Given data Start Marker
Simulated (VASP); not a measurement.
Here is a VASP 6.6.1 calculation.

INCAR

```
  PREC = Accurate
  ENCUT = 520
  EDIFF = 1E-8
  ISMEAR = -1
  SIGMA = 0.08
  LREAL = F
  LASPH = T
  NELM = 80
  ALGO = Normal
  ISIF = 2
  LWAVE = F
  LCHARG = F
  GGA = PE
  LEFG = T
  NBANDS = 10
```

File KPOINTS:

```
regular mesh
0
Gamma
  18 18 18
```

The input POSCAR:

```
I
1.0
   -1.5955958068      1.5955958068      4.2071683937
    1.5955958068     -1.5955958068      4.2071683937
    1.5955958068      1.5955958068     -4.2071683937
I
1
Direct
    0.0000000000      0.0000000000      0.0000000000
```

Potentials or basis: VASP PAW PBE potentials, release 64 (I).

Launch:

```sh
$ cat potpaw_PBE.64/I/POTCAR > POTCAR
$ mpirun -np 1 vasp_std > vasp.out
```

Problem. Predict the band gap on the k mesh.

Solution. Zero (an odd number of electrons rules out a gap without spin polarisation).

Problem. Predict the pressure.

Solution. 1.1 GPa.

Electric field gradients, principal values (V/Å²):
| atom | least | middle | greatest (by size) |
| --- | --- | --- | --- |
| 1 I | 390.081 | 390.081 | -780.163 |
Given data End Marker

▶ [Required action]: Give back each record above exactly as written.

▶ [Your response]:
Simulated (VASP); not a measurement.
Here is a VASP 6.6.1 calculation.

INCAR

```
  PREC = Accurate
  ENCUT = 520
  EDIFF = 1E-8
  ISMEAR = -1
  SIGMA = 0.08
  LREAL = F
  LASPH = T
  NELM = 80
  ALGO = Normal
  ISIF = 2
  LWAVE = F
  LCHARG = F
  GGA = PE
  LEFG = T
  NBANDS = 10
```

File KPOINTS:

```
regular mesh
0
Gamma
  18 18 18
```

The input POSCAR:

```
I
1.0
   -1.5955958068      1.5955958068      4.2071683937
    1.5955958068     -1.5955958068      4.2071683937
    1.5955958068      1.5955958068     -4.2071683937
I
1
Direct
    0.0000000000      0.0000000000      0.0000000000
```

Potentials or basis: VASP PAW PBE potentials, release 64 (I).

Launch:

```sh
$ cat potpaw_PBE.64/I/POTCAR > POTCAR
$ mpirun -np 1 vasp_std > vasp.out
```

Problem. Predict the band gap on the k mesh.

Solution. Zero (an odd number of electrons rules out a gap without spin polarisation).

Problem. Predict the pressure.

Solution. 1.1 GPa.

Electric field gradients, principal values (V/Å²):
| atom | least | middle | greatest (by size) |
| --- | --- | --- | --- |
| 1 I | 390.081 | 390.081 | -780.163 |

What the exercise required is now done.